[[ RECORDED INFORMATION, beginning ]]
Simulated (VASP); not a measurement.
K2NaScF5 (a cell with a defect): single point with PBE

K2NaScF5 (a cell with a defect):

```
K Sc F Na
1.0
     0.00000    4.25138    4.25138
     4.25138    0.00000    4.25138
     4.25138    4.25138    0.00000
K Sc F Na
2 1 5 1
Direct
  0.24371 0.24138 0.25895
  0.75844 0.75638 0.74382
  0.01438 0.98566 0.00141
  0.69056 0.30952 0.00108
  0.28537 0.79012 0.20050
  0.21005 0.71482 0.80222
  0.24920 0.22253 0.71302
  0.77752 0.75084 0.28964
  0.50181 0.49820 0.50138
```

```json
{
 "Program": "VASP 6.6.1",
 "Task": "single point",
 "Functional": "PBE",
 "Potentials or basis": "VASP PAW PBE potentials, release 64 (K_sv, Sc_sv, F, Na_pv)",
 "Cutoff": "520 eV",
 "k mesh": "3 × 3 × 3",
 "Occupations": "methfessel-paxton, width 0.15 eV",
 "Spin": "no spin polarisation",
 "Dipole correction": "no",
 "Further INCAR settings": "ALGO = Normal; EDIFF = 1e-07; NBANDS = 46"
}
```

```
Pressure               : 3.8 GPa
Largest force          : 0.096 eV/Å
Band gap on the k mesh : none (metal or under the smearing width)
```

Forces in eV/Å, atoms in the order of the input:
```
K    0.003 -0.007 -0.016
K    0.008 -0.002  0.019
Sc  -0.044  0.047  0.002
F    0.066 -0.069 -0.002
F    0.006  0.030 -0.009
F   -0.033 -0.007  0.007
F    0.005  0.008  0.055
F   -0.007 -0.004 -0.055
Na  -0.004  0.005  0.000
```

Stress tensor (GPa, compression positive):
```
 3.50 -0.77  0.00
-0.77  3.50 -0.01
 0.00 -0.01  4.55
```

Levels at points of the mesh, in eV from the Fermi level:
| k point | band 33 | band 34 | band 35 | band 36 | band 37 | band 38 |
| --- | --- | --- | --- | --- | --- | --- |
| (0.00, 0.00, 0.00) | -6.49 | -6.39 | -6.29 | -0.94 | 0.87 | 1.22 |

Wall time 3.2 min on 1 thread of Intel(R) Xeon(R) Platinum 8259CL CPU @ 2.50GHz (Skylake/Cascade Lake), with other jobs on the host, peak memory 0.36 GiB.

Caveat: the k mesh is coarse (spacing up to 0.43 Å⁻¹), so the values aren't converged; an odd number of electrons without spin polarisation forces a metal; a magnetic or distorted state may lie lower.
[[ RECORDED INFORMATION, end ]]

* [WORK INSTRUCTION] In the material above, locate the line containing "Levels at points" and the line containing "Wall time 3.2". Transcribe exactly those two lines and every line between them, and nothing more.

* [WRITTEN RESPONSE]
Levels at points of the mesh, in eV from the Fermi level:
| k point | band 33 | band 34 | band 35 | band 36 | band 37 | band 38 |
| --- | --- | --- | --- | --- | --- | --- |
| (0.00, 0.00, 0.00) | -6.49 | -6.39 | -6.29 | -0.94 | 0.87 | 1.22 |

Wall time 3.2 min on 1 thread of Intel(R) Xeon(R) Platinum 8259CL CPU @ 2.50GHz (Skylake/Cascade Lake), with other jobs on the host, peak memory 0.36 GiB.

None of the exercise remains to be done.